- [Exercise]
This task calls for printing every entry exactly.

- Opening Delimiter -

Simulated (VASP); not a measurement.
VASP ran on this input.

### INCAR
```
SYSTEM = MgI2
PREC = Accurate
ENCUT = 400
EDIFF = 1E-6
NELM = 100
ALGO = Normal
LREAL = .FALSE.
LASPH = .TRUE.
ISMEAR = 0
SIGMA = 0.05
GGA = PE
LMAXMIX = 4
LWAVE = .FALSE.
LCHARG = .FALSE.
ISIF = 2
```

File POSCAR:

- Closing Delimiter -

- [Response box]
Simulated (VASP); not a measurement.
VASP ran on this input.

### INCAR
```
SYSTEM = MgI2
PREC = Accurate
ENCUT = 400
EDIFF = 1E-6
NELM = 100
ALGO = Normal
LREAL = .FALSE.
LASPH = .TRUE.
ISMEAR = 0
SIGMA = 0.05
GGA = PE
LMAXMIX = 4
LWAVE = .FALSE.
LCHARG = .FALSE.
ISIF = 2
```

File POSCAR:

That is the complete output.